# Available data:
------------------------------

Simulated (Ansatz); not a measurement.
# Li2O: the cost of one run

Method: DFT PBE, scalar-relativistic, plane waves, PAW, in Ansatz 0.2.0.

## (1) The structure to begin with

------------------------------

# Work instruction:
Quote all the records. Keep every word exact.

# Expected answer:
Simulated (Ansatz); not a measurement.
# Li2O: the cost of one run

Method: DFT PBE, scalar-relativistic, plane waves, PAW, in Ansatz 0.2.0.

## (1) The structure to begin with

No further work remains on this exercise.